» Brief: Going from the top of the data below, give again each line through the one containing "Answer: It converged.", both ends kept.

» Given records:
────────

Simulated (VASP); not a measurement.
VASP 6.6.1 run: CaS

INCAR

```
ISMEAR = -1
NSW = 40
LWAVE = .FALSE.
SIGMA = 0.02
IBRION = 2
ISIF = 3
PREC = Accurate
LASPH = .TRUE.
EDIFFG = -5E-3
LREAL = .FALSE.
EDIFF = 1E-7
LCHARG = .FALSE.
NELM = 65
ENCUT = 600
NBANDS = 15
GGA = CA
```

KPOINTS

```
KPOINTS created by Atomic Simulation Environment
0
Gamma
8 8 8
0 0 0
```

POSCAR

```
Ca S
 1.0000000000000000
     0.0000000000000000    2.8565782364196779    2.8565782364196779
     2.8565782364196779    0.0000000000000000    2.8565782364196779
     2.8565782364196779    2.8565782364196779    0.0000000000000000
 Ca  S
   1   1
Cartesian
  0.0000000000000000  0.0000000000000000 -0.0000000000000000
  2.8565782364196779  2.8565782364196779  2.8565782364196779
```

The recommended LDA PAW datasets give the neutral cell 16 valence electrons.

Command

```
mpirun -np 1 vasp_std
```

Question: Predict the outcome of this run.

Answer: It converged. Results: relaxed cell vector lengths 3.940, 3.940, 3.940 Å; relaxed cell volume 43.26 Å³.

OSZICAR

────────

» Exercise answer:
Simulated (VASP); not a measurement.
VASP 6.6.1 run: CaS

INCAR

```
ISMEAR = -1
NSW = 40
LWAVE = .FALSE.
SIGMA = 0.02
IBRION = 2
ISIF = 3
PREC = Accurate
LASPH = .TRUE.
EDIFFG = -5E-3
LREAL = .FALSE.
EDIFF = 1E-7
LCHARG = .FALSE.
NELM = 65
ENCUT = 600
NBANDS = 15
GGA = CA
```

KPOINTS

```
KPOINTS created by Atomic Simulation Environment
0
Gamma
8 8 8
0 0 0
```

POSCAR

```
Ca S
 1.0000000000000000
     0.0000000000000000    2.8565782364196779    2.8565782364196779
     2.8565782364196779    0.0000000000000000    2.8565782364196779
     2.8565782364196779    2.8565782364196779    0.0000000000000000
 Ca  S
   1   1
Cartesian
  0.0000000000000000  0.0000000000000000 -0.0000000000000000
  2.8565782364196779  2.8565782364196779  2.8565782364196779
```

The recommended LDA PAW datasets give the neutral cell 16 valence electrons.

Command

```
mpirun -np 1 vasp_std
```

Question: Predict the outcome of this run.

Answer: It converged. Results: relaxed cell vector lengths 3.940, 3.940, 3.940 Å; relaxed cell volume 43.26 Å³.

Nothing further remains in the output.